§ WORK REQUEST: Begin with the first line of the entries below. Copy each line exactly, stopping after the one that contains "Result: A (-0.190".

§ LISTED ENTRIES:
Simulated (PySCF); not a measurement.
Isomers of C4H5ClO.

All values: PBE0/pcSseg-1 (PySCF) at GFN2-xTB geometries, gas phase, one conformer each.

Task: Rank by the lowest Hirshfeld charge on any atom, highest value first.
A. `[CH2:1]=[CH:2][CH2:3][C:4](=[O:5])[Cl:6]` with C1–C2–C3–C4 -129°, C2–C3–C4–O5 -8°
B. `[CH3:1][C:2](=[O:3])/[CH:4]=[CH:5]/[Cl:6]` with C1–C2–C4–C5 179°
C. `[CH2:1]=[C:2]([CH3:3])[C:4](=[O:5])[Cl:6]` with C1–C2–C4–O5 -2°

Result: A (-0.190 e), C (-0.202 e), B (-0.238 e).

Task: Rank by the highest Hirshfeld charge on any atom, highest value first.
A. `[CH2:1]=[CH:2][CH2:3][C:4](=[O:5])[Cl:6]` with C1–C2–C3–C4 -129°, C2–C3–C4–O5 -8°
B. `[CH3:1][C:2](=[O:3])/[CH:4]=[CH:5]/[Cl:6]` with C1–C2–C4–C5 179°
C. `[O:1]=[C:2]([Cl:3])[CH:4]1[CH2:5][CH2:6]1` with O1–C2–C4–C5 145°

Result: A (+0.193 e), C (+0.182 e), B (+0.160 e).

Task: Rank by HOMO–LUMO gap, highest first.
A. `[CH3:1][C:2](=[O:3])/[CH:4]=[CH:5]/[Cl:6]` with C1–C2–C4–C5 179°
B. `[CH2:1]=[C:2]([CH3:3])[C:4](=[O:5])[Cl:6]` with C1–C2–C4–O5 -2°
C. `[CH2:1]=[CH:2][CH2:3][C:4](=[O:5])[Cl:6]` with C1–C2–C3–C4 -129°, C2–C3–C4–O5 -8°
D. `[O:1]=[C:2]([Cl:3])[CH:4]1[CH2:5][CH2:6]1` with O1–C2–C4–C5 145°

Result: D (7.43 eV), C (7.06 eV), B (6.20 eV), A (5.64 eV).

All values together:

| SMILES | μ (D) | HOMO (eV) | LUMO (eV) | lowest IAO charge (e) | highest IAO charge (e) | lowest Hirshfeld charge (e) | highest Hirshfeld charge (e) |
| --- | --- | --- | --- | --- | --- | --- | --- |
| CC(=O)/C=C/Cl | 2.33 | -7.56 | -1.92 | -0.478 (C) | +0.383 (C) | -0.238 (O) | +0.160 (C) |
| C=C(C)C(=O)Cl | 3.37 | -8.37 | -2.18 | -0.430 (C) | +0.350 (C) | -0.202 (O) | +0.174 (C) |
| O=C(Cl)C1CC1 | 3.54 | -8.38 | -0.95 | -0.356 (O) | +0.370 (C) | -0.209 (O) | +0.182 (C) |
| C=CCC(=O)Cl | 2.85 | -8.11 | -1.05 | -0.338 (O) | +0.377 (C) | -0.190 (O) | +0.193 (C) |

§ EXPECTED ANSWER:
Simulated (PySCF); not a measurement.
Isomers of C4H5ClO.

All values: PBE0/pcSseg-1 (PySCF) at GFN2-xTB geometries, gas phase, one conformer each.

Task: Rank by the lowest Hirshfeld charge on any atom, highest value first.
A. `[CH2:1]=[CH:2][CH2:3][C:4](=[O:5])[Cl:6]` with C1–C2–C3–C4 -129°, C2–C3–C4–O5 -8°
B. `[CH3:1][C:2](=[O:3])/[CH:4]=[CH:5]/[Cl:6]` with C1–C2–C4–C5 179°
C. `[CH2:1]=[C:2]([CH3:3])[C:4](=[O:5])[Cl:6]` with C1–C2–C4–O5 -2°

Result: A (-0.190 e), C (-0.202 e), B (-0.238 e).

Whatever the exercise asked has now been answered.